-- Work instruction --
Among the records that follow, set down only the lines from the one containing "Aim: to see" to the one containing "Method: DFT, PBE, plane-wave", both included, exactly.

-- Supplied data --
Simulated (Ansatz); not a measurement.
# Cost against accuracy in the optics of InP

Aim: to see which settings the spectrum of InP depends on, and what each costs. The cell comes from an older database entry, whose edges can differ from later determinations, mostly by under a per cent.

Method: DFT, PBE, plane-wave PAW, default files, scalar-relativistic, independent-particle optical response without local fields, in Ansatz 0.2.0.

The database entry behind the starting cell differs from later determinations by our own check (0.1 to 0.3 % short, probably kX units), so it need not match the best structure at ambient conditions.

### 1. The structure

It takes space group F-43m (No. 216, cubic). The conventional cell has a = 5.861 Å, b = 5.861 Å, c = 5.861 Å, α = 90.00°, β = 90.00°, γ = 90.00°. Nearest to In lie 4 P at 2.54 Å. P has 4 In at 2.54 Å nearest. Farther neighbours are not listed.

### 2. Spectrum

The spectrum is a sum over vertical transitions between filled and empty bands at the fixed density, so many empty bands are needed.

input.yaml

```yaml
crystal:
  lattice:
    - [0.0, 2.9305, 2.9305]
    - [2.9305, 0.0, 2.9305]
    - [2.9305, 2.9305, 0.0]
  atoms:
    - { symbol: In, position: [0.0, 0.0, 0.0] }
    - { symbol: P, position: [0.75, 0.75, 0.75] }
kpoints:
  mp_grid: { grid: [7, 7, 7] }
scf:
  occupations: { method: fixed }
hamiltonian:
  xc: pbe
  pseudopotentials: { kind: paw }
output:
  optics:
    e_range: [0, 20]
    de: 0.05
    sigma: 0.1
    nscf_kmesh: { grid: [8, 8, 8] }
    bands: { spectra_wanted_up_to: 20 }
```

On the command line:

-- Exercise output --
Aim: to see which settings the spectrum of InP depends on, and what each costs. The cell comes from an older database entry, whose edges can differ from later determinations, mostly by under a per cent.

Method: DFT, PBE, plane-wave PAW, default files, scalar-relativistic, independent-particle optical response without local fields, in Ansatz 0.2.0.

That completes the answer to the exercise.